◆ Required action
Restate the whole listing exactly.

◆ Entries supplied
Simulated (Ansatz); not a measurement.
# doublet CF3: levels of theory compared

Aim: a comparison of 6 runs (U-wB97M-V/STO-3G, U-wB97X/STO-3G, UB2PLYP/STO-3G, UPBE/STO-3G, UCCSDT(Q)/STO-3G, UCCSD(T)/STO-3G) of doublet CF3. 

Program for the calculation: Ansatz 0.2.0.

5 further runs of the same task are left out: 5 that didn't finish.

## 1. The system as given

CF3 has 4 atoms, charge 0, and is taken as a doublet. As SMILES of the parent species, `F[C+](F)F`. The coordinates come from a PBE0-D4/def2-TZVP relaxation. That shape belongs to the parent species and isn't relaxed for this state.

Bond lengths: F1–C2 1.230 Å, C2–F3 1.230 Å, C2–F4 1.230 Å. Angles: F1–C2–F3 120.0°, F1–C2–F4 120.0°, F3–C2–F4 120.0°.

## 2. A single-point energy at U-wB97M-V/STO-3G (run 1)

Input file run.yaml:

◆ Answer box
Simulated (Ansatz); not a measurement.
# doublet CF3: levels of theory compared

Aim: a comparison of 6 runs (U-wB97M-V/STO-3G, U-wB97X/STO-3G, UB2PLYP/STO-3G, UPBE/STO-3G, UCCSDT(Q)/STO-3G, UCCSD(T)/STO-3G) of doublet CF3. 

Program for the calculation: Ansatz 0.2.0.

5 further runs of the same task are left out: 5 that didn't finish.

## 1. The system as given

CF3 has 4 atoms, charge 0, and is taken as a doublet. As SMILES of the parent species, `F[C+](F)F`. The coordinates come from a PBE0-D4/def2-TZVP relaxation. That shape belongs to the parent species and isn't relaxed for this state.

Bond lengths: F1–C2 1.230 Å, C2–F3 1.230 Å, C2–F4 1.230 Å. Angles: F1–C2–F3 120.0°, F1–C2–F4 120.0°, F3–C2–F4 120.0°.

## 2. A single-point energy at U-wB97M-V/STO-3G (run 1)

Input file run.yaml:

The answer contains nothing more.